▶ ASSIGNED TASK
Because the material must match the original, reproduce every line of it exactly.

--

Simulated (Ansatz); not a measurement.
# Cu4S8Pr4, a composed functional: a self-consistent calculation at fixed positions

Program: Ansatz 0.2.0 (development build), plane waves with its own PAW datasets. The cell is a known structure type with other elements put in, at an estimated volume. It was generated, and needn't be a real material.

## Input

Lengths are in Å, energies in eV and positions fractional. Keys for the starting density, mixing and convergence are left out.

--

▶ REPLY
Simulated (Ansatz); not a measurement.
# Cu4S8Pr4, a composed functional: a self-consistent calculation at fixed positions

Program: Ansatz 0.2.0 (development build), plane waves with its own PAW datasets. The cell is a known structure type with other elements put in, at an estimated volume. It was generated, and needn't be a real material.

## Input

Lengths are in Å, energies in eV and positions fractional. Keys for the starting density, mixing and convergence are left out.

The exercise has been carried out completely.